• _Work item_: Please print the whole of the listing that follows exactly.

-.-.-

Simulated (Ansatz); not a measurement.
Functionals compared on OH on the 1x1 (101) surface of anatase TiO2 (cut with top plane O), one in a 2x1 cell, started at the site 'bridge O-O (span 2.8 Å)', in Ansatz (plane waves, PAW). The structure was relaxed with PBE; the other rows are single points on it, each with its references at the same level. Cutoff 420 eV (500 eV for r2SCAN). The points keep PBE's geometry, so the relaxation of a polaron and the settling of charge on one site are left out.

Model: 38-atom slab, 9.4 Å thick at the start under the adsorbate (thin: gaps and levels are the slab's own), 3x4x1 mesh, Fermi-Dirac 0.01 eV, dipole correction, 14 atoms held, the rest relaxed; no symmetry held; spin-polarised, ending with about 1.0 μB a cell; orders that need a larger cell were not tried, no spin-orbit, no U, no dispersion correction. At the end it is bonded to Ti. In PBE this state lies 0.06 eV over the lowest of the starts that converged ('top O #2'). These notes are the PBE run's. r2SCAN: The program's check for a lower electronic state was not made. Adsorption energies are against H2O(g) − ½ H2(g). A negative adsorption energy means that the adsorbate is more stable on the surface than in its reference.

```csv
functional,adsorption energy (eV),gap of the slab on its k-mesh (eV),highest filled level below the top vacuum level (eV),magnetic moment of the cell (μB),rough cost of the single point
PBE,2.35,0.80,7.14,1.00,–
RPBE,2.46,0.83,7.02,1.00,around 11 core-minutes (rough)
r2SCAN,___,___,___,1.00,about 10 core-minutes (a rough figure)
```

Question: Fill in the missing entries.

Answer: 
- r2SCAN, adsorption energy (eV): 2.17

-.-.-

• _Task result_:
Simulated (Ansatz); not a measurement.
Functionals compared on OH on the 1x1 (101) surface of anatase TiO2 (cut with top plane O), one in a 2x1 cell, started at the site 'bridge O-O (span 2.8 Å)', in Ansatz (plane waves, PAW). The structure was relaxed with PBE; the other rows are single points on it, each with its references at the same level. Cutoff 420 eV (500 eV for r2SCAN). The points keep PBE's geometry, so the relaxation of a polaron and the settling of charge on one site are left out.

Model: 38-atom slab, 9.4 Å thick at the start under the adsorbate (thin: gaps and levels are the slab's own), 3x4x1 mesh, Fermi-Dirac 0.01 eV, dipole correction, 14 atoms held, the rest relaxed; no symmetry held; spin-polarised, ending with about 1.0 μB a cell; orders that need a larger cell were not tried, no spin-orbit, no U, no dispersion correction. At the end it is bonded to Ti. In PBE this state lies 0.06 eV over the lowest of the starts that converged ('top O #2'). These notes are the PBE run's. r2SCAN: The program's check for a lower electronic state was not made. Adsorption energies are against H2O(g) − ½ H2(g). A negative adsorption energy means that the adsorbate is more stable on the surface than in its reference.

```csv
functional,adsorption energy (eV),gap of the slab on its k-mesh (eV),highest filled level below the top vacuum level (eV),magnetic moment of the cell (μB),rough cost of the single point
PBE,2.35,0.80,7.14,1.00,–
RPBE,2.46,0.83,7.02,1.00,around 11 core-minutes (rough)
r2SCAN,___,___,___,1.00,about 10 core-minutes (a rough figure)
```

Question: Fill in the missing entries.

Answer: 
- r2SCAN, adsorption energy (eV): 2.17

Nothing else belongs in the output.